→ Supplied entries:
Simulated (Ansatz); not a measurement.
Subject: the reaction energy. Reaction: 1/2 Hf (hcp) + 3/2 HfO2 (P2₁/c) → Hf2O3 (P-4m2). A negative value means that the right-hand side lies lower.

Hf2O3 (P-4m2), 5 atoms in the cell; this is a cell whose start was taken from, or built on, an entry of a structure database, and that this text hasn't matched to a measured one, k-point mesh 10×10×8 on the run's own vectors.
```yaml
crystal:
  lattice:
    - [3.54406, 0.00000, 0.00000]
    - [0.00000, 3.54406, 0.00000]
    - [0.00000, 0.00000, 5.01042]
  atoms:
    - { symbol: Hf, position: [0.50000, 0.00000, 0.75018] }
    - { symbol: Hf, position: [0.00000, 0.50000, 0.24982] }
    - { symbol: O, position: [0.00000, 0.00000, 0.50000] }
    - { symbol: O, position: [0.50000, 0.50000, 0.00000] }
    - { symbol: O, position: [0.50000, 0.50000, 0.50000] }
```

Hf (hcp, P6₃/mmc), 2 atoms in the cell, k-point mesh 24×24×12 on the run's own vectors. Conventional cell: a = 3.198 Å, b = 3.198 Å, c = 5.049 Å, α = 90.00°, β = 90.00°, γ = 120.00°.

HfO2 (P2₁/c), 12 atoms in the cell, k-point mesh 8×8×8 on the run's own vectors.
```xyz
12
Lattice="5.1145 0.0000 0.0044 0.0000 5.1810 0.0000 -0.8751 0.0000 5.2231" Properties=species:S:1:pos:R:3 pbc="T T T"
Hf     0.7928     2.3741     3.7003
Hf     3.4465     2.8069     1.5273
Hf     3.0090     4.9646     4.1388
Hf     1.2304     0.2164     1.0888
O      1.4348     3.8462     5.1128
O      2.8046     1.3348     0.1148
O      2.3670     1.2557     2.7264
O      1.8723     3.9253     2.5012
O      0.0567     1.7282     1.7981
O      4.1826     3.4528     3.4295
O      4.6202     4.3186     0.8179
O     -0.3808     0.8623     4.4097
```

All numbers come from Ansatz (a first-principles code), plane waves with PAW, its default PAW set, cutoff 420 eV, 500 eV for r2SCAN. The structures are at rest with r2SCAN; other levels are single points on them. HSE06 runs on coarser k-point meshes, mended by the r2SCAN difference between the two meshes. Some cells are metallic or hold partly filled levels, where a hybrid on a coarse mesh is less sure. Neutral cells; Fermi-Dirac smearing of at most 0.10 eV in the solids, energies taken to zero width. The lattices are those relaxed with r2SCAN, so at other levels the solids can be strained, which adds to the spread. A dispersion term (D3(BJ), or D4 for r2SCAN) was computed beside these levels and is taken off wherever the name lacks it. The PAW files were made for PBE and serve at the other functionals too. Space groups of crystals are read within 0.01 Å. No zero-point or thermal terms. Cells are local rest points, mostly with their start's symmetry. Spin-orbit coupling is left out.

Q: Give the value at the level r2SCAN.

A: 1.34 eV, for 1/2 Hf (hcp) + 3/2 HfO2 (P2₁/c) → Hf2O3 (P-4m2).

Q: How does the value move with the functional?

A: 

→ Task item:
Return the entries exactly through the "Subject: the reaction" line.

→ Response:
Simulated (Ansatz); not a measurement.
Subject: the reaction energy. Reaction: 1/2 Hf (hcp) + 3/2 HfO2 (P2₁/c) → Hf2O3 (P-4m2). A negative value means that the right-hand side lies lower.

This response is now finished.